■ ■ ■ ■ ■ ■ ■

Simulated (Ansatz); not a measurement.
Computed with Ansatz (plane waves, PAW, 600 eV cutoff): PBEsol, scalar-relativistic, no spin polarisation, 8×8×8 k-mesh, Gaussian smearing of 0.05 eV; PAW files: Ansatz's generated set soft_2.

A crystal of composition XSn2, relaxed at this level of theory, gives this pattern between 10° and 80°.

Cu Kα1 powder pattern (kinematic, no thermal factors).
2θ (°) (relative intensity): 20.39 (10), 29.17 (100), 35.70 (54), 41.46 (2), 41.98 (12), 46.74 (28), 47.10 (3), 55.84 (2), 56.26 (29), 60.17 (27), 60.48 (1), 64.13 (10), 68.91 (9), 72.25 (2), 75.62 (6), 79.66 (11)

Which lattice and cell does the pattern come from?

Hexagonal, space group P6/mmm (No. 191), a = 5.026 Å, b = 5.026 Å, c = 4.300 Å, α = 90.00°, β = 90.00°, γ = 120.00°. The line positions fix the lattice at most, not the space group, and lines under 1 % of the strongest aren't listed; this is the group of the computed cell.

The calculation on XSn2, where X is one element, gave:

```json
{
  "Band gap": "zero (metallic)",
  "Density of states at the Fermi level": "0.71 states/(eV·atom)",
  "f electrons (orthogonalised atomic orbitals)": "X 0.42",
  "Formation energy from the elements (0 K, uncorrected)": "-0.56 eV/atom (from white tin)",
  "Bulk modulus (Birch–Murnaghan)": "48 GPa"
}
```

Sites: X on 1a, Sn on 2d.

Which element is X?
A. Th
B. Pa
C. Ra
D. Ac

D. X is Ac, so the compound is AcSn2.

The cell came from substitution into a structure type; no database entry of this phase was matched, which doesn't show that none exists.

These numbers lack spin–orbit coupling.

■ ■ ■ ■ ■ ■ ■

Assignment ▸ Lines from the top of the data above through the line with "Computed with Ansatz", both ends included: copy them exactly, nothing more.

Response area ▸
Simulated (Ansatz); not a measurement.
Computed with Ansatz (plane waves, PAW, 600 eV cutoff): PBEsol, scalar-relativistic, no spin polarisation, 8×8×8 k-mesh, Gaussian smearing of 0.05 eV; PAW files: Ansatz's generated set soft_2.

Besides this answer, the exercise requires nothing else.